▸ Material supplied:
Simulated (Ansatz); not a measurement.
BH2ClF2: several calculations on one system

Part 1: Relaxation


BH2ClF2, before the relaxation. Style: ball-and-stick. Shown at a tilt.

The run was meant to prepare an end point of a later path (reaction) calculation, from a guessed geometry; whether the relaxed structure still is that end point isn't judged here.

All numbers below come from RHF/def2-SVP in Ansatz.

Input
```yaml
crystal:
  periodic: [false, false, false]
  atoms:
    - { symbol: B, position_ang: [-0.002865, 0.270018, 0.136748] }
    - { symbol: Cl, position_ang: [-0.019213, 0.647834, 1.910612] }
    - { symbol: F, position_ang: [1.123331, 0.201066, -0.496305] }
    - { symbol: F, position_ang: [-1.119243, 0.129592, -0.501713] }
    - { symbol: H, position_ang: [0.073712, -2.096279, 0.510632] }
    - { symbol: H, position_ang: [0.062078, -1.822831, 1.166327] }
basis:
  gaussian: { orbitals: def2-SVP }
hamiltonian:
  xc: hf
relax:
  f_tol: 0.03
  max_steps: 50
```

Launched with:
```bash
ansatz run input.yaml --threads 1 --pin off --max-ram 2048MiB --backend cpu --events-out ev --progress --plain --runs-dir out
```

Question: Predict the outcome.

▸ Activity: In the reply, include exactly the lines from the beginning of the entries above through the line holding "The run was", and nothing besides.

▸ Task answer:
Simulated (Ansatz); not a measurement.
BH2ClF2: several calculations on one system

Part 1: Relaxation


BH2ClF2, before the relaxation. Style: ball-and-stick. Shown at a tilt.

The run was meant to prepare an end point of a later path (reaction) calculation, from a guessed geometry; whether the relaxed structure still is that end point isn't judged here.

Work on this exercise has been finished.